START Stored data

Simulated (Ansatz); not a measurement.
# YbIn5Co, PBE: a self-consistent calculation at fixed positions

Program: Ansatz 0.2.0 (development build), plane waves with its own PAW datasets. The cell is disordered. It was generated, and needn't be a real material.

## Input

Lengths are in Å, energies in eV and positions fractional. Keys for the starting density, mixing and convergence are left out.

END Stored data

*Work task*
Your answer must be the lines above, unchanged, from the first one through the line that holds "Program: Ansatz 0.2.0", inclusive, and no others.

*Task answer*
Simulated (Ansatz); not a measurement.
# YbIn5Co, PBE: a self-consistent calculation at fixed positions

Program: Ansatz 0.2.0 (development build), plane waves with its own PAW datasets. The cell is disordered. It was generated, and needn't be a real material.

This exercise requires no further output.